*Work request:* Return exactly the span of lines in the following data that opens with the line containing "1.4 | 112 |" and closes with the line containing "15.4 | 420 |". Include nothing else.

*Source information:*
──────

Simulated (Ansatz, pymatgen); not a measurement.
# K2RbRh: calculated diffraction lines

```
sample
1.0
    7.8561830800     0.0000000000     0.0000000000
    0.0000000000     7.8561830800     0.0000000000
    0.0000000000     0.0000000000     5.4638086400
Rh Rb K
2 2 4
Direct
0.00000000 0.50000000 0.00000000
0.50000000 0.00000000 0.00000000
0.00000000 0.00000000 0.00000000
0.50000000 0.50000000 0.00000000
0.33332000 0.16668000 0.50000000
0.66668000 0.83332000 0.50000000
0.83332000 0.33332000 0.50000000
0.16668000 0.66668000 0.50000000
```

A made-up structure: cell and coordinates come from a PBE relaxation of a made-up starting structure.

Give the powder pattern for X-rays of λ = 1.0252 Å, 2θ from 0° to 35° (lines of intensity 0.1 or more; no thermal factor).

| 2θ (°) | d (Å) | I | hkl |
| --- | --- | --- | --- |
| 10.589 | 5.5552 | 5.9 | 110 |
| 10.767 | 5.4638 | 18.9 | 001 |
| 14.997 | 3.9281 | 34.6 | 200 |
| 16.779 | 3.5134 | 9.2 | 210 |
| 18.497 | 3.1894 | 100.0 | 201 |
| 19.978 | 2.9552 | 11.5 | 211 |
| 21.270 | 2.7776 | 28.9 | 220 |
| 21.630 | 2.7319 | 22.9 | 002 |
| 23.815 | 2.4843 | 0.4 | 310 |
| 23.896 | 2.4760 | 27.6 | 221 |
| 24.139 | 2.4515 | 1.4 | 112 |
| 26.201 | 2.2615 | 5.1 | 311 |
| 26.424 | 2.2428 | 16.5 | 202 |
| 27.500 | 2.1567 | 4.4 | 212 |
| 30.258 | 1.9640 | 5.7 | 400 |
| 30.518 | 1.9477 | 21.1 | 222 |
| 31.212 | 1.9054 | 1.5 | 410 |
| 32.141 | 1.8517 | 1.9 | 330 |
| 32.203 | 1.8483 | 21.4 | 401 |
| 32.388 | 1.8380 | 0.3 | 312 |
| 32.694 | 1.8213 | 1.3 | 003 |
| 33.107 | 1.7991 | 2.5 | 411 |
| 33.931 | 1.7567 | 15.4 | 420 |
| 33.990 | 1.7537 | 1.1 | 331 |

──────

*Written reply:*
| 24.139 | 2.4515 | 1.4 | 112 |
| 26.201 | 2.2615 | 5.1 | 311 |
| 26.424 | 2.2428 | 16.5 | 202 |
| 27.500 | 2.1567 | 4.4 | 212 |
| 30.258 | 1.9640 | 5.7 | 400 |
| 30.518 | 1.9477 | 21.1 | 222 |
| 31.212 | 1.9054 | 1.5 | 410 |
| 32.141 | 1.8517 | 1.9 | 330 |
| 32.203 | 1.8483 | 21.4 | 401 |
| 32.388 | 1.8380 | 0.3 | 312 |
| 32.694 | 1.8213 | 1.3 | 003 |
| 33.107 | 1.7991 | 2.5 | 411 |
| 33.931 | 1.7567 | 15.4 | 420 |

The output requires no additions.